> LISTED ENTRIES
::::

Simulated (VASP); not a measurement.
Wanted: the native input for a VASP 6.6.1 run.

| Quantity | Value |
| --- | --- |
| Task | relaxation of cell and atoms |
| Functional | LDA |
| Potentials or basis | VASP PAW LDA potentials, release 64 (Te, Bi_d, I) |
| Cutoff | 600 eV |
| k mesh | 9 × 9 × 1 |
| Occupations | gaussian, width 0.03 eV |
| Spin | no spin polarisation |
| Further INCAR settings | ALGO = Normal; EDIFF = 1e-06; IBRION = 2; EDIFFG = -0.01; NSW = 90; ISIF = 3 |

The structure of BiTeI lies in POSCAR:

::::

Character for character, output the whole material above.

> REPLY
Simulated (VASP); not a measurement.
Wanted: the native input for a VASP 6.6.1 run.

| Quantity | Value |
| --- | --- |
| Task | relaxation of cell and atoms |
| Functional | LDA |
| Potentials or basis | VASP PAW LDA potentials, release 64 (Te, Bi_d, I) |
| Cutoff | 600 eV |
| k mesh | 9 × 9 × 1 |
| Occupations | gaussian, width 0.03 eV |
| Spin | no spin polarisation |
| Further INCAR settings | ALGO = Normal; EDIFF = 1e-06; IBRION = 2; EDIFFG = -0.01; NSW = 90; ISIF = 3 |

The structure of BiTeI lies in POSCAR:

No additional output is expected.